Assignment: Print exactly the lines below between the line holding "(x, y, z), μB |" and the line holding "0.00, -2.98 |", inclusive, and nothing more.

Top of Exercise data
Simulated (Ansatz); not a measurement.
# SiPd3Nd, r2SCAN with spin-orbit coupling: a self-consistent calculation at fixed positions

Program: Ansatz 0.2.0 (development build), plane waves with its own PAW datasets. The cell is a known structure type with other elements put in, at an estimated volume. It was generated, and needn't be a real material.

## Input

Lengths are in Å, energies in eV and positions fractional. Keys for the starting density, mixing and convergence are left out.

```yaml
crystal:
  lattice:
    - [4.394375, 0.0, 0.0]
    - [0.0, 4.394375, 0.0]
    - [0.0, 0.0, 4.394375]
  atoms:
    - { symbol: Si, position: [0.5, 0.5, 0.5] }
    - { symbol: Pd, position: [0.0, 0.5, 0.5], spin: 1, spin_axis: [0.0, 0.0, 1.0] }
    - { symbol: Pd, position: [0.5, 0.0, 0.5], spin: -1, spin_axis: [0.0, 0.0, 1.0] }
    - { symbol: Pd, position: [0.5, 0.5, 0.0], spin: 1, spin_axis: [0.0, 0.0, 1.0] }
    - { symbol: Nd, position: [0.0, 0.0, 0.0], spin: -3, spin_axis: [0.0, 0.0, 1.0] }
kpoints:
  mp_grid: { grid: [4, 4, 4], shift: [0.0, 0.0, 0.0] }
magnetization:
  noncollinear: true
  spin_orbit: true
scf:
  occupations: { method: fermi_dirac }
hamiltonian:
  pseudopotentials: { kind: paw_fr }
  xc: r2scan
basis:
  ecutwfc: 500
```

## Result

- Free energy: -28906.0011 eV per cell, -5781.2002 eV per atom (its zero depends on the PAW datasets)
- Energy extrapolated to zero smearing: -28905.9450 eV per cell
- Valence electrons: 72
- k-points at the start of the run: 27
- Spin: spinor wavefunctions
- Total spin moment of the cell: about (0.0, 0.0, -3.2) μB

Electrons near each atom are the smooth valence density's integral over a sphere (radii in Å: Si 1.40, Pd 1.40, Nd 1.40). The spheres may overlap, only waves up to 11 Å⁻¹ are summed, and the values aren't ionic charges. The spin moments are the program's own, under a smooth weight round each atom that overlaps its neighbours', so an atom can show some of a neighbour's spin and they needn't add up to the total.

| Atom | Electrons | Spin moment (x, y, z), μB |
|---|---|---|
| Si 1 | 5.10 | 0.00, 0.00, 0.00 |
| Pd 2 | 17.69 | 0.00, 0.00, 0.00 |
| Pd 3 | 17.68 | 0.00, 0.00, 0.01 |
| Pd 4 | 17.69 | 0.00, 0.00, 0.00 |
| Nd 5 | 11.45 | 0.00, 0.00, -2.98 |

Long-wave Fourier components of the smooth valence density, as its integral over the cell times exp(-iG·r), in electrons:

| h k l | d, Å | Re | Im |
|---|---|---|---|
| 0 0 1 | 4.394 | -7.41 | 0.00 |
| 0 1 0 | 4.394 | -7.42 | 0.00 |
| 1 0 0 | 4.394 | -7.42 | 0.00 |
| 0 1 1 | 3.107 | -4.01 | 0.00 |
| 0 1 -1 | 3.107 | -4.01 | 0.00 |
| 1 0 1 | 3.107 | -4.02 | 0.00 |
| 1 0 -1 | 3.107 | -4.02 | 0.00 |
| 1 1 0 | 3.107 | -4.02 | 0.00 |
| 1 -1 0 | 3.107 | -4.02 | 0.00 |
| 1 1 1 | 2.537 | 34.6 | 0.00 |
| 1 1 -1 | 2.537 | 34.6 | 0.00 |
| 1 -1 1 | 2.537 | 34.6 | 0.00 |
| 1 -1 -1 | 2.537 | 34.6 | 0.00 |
Bottom of Exercise data

Answer section:
| Atom | Electrons | Spin moment (x, y, z), μB |
|---|---|---|
| Si 1 | 5.10 | 0.00, 0.00, 0.00 |
| Pd 2 | 17.69 | 0.00, 0.00, 0.00 |
| Pd 3 | 17.68 | 0.00, 0.00, 0.01 |
| Pd 4 | 17.69 | 0.00, 0.00, 0.00 |
| Nd 5 | 11.45 | 0.00, 0.00, -2.98 |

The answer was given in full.